== INFORMATION SUPPLIED ==
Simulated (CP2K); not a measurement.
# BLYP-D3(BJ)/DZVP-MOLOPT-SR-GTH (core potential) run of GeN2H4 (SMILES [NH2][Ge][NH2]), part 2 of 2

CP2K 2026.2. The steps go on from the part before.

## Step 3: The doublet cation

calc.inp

== ASSIGNED TASK ==
Word for word, reproduce the listing above from its start up to and including the line that has "## Step 3: The doublet cation". Give only those lines.

== WRITTEN RESPONSE ==
Simulated (CP2K); not a measurement.
# BLYP-D3(BJ)/DZVP-MOLOPT-SR-GTH (core potential) run of GeN2H4 (SMILES [NH2][Ge][NH2]), part 2 of 2

CP2K 2026.2. The steps go on from the part before.

## Step 3: The doublet cation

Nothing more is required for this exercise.